[Opening PROVIDED INFORMATION section]

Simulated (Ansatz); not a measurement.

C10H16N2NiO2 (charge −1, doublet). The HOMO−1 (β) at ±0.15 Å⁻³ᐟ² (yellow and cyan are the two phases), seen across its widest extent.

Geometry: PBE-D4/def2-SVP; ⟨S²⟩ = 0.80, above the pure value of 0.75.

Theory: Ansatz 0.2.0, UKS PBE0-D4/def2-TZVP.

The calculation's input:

[Closing PROVIDED INFORMATION section]

Copy exactly the lines that run from the first line of the data to the line containing "Theory: Ansatz 0.2.0, UKS PBE0-D4/def2-TZVP.", please, with both ends included and nothing else.

| EXERCISE RESULT |
Simulated (Ansatz); not a measurement.

C10H16N2NiO2 (charge −1, doublet). The HOMO−1 (β) at ±0.15 Å⁻³ᐟ² (yellow and cyan are the two phases), seen across its widest extent.

Geometry: PBE-D4/def2-SVP; ⟨S²⟩ = 0.80, above the pure value of 0.75.

Theory: Ansatz 0.2.0, UKS PBE0-D4/def2-TZVP.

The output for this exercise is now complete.